Work order
If anything in the data looks odd, keep it anyway and write the whole listing out unchanged.

Given entries
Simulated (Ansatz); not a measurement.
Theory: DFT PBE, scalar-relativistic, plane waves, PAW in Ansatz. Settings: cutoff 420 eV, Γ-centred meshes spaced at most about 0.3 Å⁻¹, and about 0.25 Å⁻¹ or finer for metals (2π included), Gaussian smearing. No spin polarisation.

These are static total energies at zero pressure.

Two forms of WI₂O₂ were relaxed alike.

Written answer
Simulated (Ansatz); not a measurement.
Theory: DFT PBE, scalar-relativistic, plane waves, PAW in Ansatz. Settings: cutoff 420 eV, Γ-centred meshes spaced at most about 0.3 Å⁻¹, and about 0.25 Å⁻¹ or finer for metals (2π included), Gaussian smearing. No spin polarisation.

These are static total energies at zero pressure.

Two forms of WI₂O₂ were relaxed alike.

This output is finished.